=-=-=

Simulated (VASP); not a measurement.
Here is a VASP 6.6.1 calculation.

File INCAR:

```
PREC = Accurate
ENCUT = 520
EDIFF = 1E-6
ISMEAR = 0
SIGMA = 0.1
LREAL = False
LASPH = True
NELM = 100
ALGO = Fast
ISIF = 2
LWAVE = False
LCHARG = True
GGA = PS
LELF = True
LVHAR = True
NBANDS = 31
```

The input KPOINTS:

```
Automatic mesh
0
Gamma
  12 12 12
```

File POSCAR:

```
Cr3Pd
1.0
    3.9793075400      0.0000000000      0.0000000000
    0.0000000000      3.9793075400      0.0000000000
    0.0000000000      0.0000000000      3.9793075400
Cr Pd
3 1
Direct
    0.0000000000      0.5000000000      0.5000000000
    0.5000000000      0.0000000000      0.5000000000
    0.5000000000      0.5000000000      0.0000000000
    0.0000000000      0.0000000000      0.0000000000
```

=-=-=

WORK ITEM:
Please transcribe the whole listing exactly as it stands.

TASK RESULT:
Simulated (VASP); not a measurement.
Here is a VASP 6.6.1 calculation.

File INCAR:

```
PREC = Accurate
ENCUT = 520
EDIFF = 1E-6
ISMEAR = 0
SIGMA = 0.1
LREAL = False
LASPH = True
NELM = 100
ALGO = Fast
ISIF = 2
LWAVE = False
LCHARG = True
GGA = PS
LELF = True
LVHAR = True
NBANDS = 31
```

The input KPOINTS:

```
Automatic mesh
0
Gamma
  12 12 12
```

File POSCAR:

```
Cr3Pd
1.0
    3.9793075400      0.0000000000      0.0000000000
    0.0000000000      3.9793075400      0.0000000000
    0.0000000000      0.0000000000      3.9793075400
Cr Pd
3 1
Direct
    0.0000000000      0.5000000000      0.5000000000
    0.5000000000      0.0000000000      0.5000000000
    0.5000000000      0.5000000000      0.0000000000
    0.0000000000      0.0000000000      0.0000000000
```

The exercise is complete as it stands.